> _Work request_
Once you have read the entries below, repeat all of them exactly.

> _Provided information_
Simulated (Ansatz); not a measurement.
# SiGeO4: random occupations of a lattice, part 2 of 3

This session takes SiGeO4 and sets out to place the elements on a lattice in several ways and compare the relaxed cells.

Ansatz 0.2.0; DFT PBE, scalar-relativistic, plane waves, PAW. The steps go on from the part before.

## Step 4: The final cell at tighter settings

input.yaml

> _Task answer_
Simulated (Ansatz); not a measurement.
# SiGeO4: random occupations of a lattice, part 2 of 3

This session takes SiGeO4 and sets out to place the elements on a lattice in several ways and compare the relaxed cells.

Ansatz 0.2.0; DFT PBE, scalar-relativistic, plane waves, PAW. The steps go on from the part before.

## Step 4: The final cell at tighter settings

input.yaml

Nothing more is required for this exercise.